Work task >> Transcribe every record exactly as it appears.

Data listing >>
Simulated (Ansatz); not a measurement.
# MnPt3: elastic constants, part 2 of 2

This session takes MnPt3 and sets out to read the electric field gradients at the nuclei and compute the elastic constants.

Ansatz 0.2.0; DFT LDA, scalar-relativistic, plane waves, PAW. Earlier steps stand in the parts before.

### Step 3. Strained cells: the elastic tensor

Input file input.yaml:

Task output >>
Simulated (Ansatz); not a measurement.
# MnPt3: elastic constants, part 2 of 2

This session takes MnPt3 and sets out to read the electric field gradients at the nuclei and compute the elastic constants.

Ansatz 0.2.0; DFT LDA, scalar-relativistic, plane waves, PAW. Earlier steps stand in the parts before.

### Step 3. Strained cells: the elastic tensor

Input file input.yaml:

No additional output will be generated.